## DATA SECTION
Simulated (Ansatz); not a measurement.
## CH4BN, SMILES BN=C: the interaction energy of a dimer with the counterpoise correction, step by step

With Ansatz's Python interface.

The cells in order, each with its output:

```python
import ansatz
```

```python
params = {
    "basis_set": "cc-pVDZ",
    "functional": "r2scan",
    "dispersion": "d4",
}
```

## ASSIGNED TASK
Set down every line of the listing again, exactly.

## WRITTEN RESPONSE
Simulated (Ansatz); not a measurement.
## CH4BN, SMILES BN=C: the interaction energy of a dimer with the counterpoise correction, step by step

With Ansatz's Python interface.

The cells in order, each with its output:

```python
import ansatz
```

```python
params = {
    "basis_set": "cc-pVDZ",
    "functional": "r2scan",
    "dispersion": "d4",
}
```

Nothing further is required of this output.